Reproduce exactly the opening lines of the listing, stopping after the line that contains "Plane-wave PAW calculations" and including it.

########
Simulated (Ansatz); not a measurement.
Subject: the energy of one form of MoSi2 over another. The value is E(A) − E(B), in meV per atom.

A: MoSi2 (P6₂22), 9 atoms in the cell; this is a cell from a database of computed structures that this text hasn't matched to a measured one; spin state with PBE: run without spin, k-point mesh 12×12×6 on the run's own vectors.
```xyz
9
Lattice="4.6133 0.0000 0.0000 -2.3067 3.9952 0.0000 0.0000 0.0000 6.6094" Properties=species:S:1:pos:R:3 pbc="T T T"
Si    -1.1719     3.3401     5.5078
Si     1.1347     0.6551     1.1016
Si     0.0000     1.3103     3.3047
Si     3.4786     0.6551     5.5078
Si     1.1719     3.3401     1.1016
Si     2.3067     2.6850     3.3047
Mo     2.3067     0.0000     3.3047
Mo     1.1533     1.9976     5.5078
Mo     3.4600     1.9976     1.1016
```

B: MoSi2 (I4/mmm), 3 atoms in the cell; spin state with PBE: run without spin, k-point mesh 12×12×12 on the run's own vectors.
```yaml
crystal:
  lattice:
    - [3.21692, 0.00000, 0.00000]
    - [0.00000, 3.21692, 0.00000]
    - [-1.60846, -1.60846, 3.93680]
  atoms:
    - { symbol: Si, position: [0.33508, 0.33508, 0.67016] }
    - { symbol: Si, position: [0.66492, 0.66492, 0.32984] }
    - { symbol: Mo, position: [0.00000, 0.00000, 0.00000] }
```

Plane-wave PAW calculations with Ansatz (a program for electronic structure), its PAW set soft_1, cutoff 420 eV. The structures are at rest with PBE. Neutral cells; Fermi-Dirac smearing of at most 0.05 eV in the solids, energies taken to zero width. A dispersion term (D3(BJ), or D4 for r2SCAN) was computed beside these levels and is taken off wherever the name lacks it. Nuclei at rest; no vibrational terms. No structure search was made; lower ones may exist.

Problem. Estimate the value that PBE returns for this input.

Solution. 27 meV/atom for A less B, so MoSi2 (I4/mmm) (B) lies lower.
########

## Problem solution
Simulated (Ansatz); not a measurement.
Subject: the energy of one form of MoSi2 over another. The value is E(A) − E(B), in meV per atom.

A: MoSi2 (P6₂22), 9 atoms in the cell; this is a cell from a database of computed structures that this text hasn't matched to a measured one; spin state with PBE: run without spin, k-point mesh 12×12×6 on the run's own vectors.
```xyz
9
Lattice="4.6133 0.0000 0.0000 -2.3067 3.9952 0.0000 0.0000 0.0000 6.6094" Properties=species:S:1:pos:R:3 pbc="T T T"
Si    -1.1719     3.3401     5.5078
Si     1.1347     0.6551     1.1016
Si     0.0000     1.3103     3.3047
Si     3.4786     0.6551     5.5078
Si     1.1719     3.3401     1.1016
Si     2.3067     2.6850     3.3047
Mo     2.3067     0.0000     3.3047
Mo     1.1533     1.9976     5.5078
Mo     3.4600     1.9976     1.1016
```

B: MoSi2 (I4/mmm), 3 atoms in the cell; spin state with PBE: run without spin, k-point mesh 12×12×12 on the run's own vectors.
```yaml
crystal:
  lattice:
    - [3.21692, 0.00000, 0.00000]
    - [0.00000, 3.21692, 0.00000]
    - [-1.60846, -1.60846, 3.93680]
  atoms:
    - { symbol: Si, position: [0.33508, 0.33508, 0.67016] }
    - { symbol: Si, position: [0.66492, 0.66492, 0.32984] }
    - { symbol: Mo, position: [0.00000, 0.00000, 0.00000] }
```

Plane-wave PAW calculations with Ansatz (a program for electronic structure), its PAW set soft_1, cutoff 420 eV. The structures are at rest with PBE. Neutral cells; Fermi-Dirac smearing of at most 0.05 eV in the solids, energies taken to zero width. A dispersion term (D3(BJ), or D4 for r2SCAN) was computed beside these levels and is taken off wherever the name lacks it. Nuclei at rest; no vibrational terms. No structure search was made; lower ones may exist.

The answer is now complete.